------------------------------------
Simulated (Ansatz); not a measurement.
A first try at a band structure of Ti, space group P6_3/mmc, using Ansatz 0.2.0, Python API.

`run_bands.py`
------------------------------------

Emit an exact copy of the lines spanning the start of the records to the line containing "A first try", inclusive, and no other output.

Simulated (Ansatz); not a measurement.
A first try at a band structure of Ti, space group P6_3/mmc, using Ansatz 0.2.0, Python API.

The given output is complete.